◆ Source information ◆
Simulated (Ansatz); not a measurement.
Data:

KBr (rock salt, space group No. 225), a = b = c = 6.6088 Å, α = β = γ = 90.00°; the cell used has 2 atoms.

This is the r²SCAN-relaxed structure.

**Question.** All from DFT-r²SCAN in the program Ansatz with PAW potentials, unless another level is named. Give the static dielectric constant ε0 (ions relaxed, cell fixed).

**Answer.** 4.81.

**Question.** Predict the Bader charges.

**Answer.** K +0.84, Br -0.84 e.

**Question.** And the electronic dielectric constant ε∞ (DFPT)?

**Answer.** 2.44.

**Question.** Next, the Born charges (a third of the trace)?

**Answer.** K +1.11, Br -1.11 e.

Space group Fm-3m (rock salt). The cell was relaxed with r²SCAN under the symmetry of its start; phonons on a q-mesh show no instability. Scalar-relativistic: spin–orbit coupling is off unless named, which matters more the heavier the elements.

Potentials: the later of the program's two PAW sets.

◆ Work instruction ◆
Here, the records must be output exactly and in full.

◆ Task result ◆
Simulated (Ansatz); not a measurement.
Data:

KBr (rock salt, space group No. 225), a = b = c = 6.6088 Å, α = β = γ = 90.00°; the cell used has 2 atoms.

This is the r²SCAN-relaxed structure.

**Question.** All from DFT-r²SCAN in the program Ansatz with PAW potentials, unless another level is named. Give the static dielectric constant ε0 (ions relaxed, cell fixed).

**Answer.** 4.81.

**Question.** Predict the Bader charges.

**Answer.** K +0.84, Br -0.84 e.

**Question.** And the electronic dielectric constant ε∞ (DFPT)?

**Answer.** 2.44.

**Question.** Next, the Born charges (a third of the trace)?

**Answer.** K +1.11, Br -1.11 e.

Space group Fm-3m (rock salt). The cell was relaxed with r²SCAN under the symmetry of its start; phonons on a q-mesh show no instability. Scalar-relativistic: spin–orbit coupling is off unless named, which matters more the heavier the elements.

Potentials: the later of the program's two PAW sets.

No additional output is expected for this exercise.